- **ASSIGNED TASK**
Nothing should be output except the lines from the top of the material below through the line that contains "It fails none", each exactly as written.

- **INPUT DATA**
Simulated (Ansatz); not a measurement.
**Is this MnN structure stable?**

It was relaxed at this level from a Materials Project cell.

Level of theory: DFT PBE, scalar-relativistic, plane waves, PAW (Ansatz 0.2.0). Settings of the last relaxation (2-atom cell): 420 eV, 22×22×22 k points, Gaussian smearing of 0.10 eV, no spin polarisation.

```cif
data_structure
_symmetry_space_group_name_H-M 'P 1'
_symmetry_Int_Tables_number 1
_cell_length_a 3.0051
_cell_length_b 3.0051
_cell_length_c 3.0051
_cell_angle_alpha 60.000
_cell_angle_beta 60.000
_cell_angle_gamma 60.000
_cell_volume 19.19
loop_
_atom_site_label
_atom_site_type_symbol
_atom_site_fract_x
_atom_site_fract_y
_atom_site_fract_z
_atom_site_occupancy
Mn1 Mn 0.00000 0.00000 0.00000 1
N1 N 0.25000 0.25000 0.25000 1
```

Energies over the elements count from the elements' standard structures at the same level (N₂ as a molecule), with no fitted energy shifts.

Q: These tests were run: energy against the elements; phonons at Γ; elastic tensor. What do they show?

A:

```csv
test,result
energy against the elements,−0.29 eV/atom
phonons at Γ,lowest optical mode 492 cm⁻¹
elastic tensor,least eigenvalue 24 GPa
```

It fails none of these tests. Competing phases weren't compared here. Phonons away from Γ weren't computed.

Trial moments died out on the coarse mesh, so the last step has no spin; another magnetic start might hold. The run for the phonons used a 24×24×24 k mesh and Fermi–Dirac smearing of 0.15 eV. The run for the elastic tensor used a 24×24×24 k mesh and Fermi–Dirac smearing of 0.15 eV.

- **TASK OUTPUT**
Simulated (Ansatz); not a measurement.
**Is this MnN structure stable?**

It was relaxed at this level from a Materials Project cell.

Level of theory: DFT PBE, scalar-relativistic, plane waves, PAW (Ansatz 0.2.0). Settings of the last relaxation (2-atom cell): 420 eV, 22×22×22 k points, Gaussian smearing of 0.10 eV, no spin polarisation.

```cif
data_structure
_symmetry_space_group_name_H-M 'P 1'
_symmetry_Int_Tables_number 1
_cell_length_a 3.0051
_cell_length_b 3.0051
_cell_length_c 3.0051
_cell_angle_alpha 60.000
_cell_angle_beta 60.000
_cell_angle_gamma 60.000
_cell_volume 19.19
loop_
_atom_site_label
_atom_site_type_symbol
_atom_site_fract_x
_atom_site_fract_y
_atom_site_fract_z
_atom_site_occupancy
Mn1 Mn 0.00000 0.00000 0.00000 1
N1 N 0.25000 0.25000 0.25000 1
```

Energies over the elements count from the elements' standard structures at the same level (N₂ as a molecule), with no fitted energy shifts.

Q: These tests were run: energy against the elements; phonons at Γ; elastic tensor. What do they show?

A:

```csv
test,result
energy against the elements,−0.29 eV/atom
phonons at Γ,lowest optical mode 492 cm⁻¹
elastic tensor,least eigenvalue 24 GPa
```

It fails none of these tests. Competing phases weren't compared here. Phonons away from Γ weren't computed.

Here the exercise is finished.